Segment Start: PROVIDED INFORMATION
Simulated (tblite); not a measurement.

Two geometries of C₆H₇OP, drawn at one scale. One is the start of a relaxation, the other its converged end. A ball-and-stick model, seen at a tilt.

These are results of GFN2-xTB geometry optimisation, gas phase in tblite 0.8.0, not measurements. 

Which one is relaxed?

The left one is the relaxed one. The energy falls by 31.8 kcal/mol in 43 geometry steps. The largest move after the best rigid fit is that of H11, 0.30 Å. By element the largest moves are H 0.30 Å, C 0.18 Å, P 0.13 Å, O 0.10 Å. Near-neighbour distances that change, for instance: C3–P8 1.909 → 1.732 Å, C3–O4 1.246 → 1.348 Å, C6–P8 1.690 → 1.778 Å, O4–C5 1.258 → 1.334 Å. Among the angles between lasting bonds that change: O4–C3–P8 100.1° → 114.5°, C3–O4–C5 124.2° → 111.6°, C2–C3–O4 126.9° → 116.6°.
Segment End: PROVIDED INFORMATION

TASK ITEM:
Write out every record, exactly as written.

RESPONSE BOX:
Simulated (tblite); not a measurement.

Two geometries of C₆H₇OP, drawn at one scale. One is the start of a relaxation, the other its converged end. A ball-and-stick model, seen at a tilt.

These are results of GFN2-xTB geometry optimisation, gas phase in tblite 0.8.0, not measurements. 

Which one is relaxed?

The left one is the relaxed one. The energy falls by 31.8 kcal/mol in 43 geometry steps. The largest move after the best rigid fit is that of H11, 0.30 Å. By element the largest moves are H 0.30 Å, C 0.18 Å, P 0.13 Å, O 0.10 Å. Near-neighbour distances that change, for instance: C3–P8 1.909 → 1.732 Å, C3–O4 1.246 → 1.348 Å, C6–P8 1.690 → 1.778 Å, O4–C5 1.258 → 1.334 Å. Among the angles between lasting bonds that change: O4–C3–P8 100.1° → 114.5°, C3–O4–C5 124.2° → 111.6°, C2–C3–O4 126.9° → 116.6°.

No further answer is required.